## MATERIAL SHOWN
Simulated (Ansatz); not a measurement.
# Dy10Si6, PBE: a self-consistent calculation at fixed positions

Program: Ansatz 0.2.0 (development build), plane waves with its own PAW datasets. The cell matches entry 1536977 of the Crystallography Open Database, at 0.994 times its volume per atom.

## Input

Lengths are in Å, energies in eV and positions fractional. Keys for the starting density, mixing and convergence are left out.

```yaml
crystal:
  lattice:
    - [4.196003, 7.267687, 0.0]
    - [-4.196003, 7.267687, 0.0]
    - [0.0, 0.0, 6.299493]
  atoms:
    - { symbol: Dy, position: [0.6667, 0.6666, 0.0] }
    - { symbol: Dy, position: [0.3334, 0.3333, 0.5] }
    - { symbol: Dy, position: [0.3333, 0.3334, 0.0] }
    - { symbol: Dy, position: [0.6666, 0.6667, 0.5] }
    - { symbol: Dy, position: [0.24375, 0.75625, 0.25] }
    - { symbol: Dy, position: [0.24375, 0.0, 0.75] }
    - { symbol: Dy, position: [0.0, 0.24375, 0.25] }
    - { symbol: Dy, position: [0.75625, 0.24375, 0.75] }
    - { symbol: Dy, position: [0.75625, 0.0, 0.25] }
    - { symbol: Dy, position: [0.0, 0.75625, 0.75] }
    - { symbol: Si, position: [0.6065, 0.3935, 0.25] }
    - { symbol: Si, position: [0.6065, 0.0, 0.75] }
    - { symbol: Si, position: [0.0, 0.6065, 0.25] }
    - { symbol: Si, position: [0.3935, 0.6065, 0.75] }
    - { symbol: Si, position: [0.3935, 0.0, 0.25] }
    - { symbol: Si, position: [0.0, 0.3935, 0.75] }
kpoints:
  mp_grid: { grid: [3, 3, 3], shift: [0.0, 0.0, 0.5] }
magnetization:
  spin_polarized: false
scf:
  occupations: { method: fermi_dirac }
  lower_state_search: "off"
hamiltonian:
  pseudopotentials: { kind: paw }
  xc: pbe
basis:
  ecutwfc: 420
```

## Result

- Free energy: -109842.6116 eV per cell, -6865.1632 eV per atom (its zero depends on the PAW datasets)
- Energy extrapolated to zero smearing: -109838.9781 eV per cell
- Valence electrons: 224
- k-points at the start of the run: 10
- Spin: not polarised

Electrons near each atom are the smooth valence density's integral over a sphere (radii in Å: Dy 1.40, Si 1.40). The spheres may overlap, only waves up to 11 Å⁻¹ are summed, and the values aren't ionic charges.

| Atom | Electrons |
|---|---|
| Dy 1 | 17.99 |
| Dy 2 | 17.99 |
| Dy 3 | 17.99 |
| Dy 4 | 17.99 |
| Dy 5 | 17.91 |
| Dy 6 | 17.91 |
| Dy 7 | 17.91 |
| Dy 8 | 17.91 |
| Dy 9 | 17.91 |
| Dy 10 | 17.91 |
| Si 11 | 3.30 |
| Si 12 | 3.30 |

## WORK INSTRUCTION
Repeat verbatim the opening run of entries, ending with the line that contains "- Spin: not polarised".

## EXERCISE RESULT
Simulated (Ansatz); not a measurement.
# Dy10Si6, PBE: a self-consistent calculation at fixed positions

Program: Ansatz 0.2.0 (development build), plane waves with its own PAW datasets. The cell matches entry 1536977 of the Crystallography Open Database, at 0.994 times its volume per atom.

## Input

Lengths are in Å, energies in eV and positions fractional. Keys for the starting density, mixing and convergence are left out.

```yaml
crystal:
  lattice:
    - [4.196003, 7.267687, 0.0]
    - [-4.196003, 7.267687, 0.0]
    - [0.0, 0.0, 6.299493]
  atoms:
    - { symbol: Dy, position: [0.6667, 0.6666, 0.0] }
    - { symbol: Dy, position: [0.3334, 0.3333, 0.5] }
    - { symbol: Dy, position: [0.3333, 0.3334, 0.0] }
    - { symbol: Dy, position: [0.6666, 0.6667, 0.5] }
    - { symbol: Dy, position: [0.24375, 0.75625, 0.25] }
    - { symbol: Dy, position: [0.24375, 0.0, 0.75] }
    - { symbol: Dy, position: [0.0, 0.24375, 0.25] }
    - { symbol: Dy, position: [0.75625, 0.24375, 0.75] }
    - { symbol: Dy, position: [0.75625, 0.0, 0.25] }
    - { symbol: Dy, position: [0.0, 0.75625, 0.75] }
    - { symbol: Si, position: [0.6065, 0.3935, 0.25] }
    - { symbol: Si, position: [0.6065, 0.0, 0.75] }
    - { symbol: Si, position: [0.0, 0.6065, 0.25] }
    - { symbol: Si, position: [0.3935, 0.6065, 0.75] }
    - { symbol: Si, position: [0.3935, 0.0, 0.25] }
    - { symbol: Si, position: [0.0, 0.3935, 0.75] }
kpoints:
  mp_grid: { grid: [3, 3, 3], shift: [0.0, 0.0, 0.5] }
magnetization:
  spin_polarized: false
scf:
  occupations: { method: fermi_dirac }
  lower_state_search: "off"
hamiltonian:
  pseudopotentials: { kind: paw }
  xc: pbe
basis:
  ecutwfc: 420
```

## Result

- Free energy: -109842.6116 eV per cell, -6865.1632 eV per atom (its zero depends on the PAW datasets)
- Energy extrapolated to zero smearing: -109838.9781 eV per cell
- Valence electrons: 224
- k-points at the start of the run: 10
- Spin: not polarised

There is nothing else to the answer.